**Assigned task**
Copy the data exactly.

**Supplied material**
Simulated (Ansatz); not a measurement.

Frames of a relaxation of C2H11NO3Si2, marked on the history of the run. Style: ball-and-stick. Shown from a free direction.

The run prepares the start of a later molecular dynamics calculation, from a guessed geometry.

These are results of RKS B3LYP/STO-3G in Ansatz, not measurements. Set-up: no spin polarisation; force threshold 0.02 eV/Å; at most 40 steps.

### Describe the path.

**Expected answer**
Simulated (Ansatz); not a measurement.

Frames of a relaxation of C2H11NO3Si2, marked on the history of the run. Style: ball-and-stick. Shown from a free direction.

The run prepares the start of a later molecular dynamics calculation, from a guessed geometry.

These are results of RKS B3LYP/STO-3G in Ansatz, not measurements. Set-up: no spin polarisation; force threshold 0.02 eV/Å; at most 40 steps.

### Describe the path.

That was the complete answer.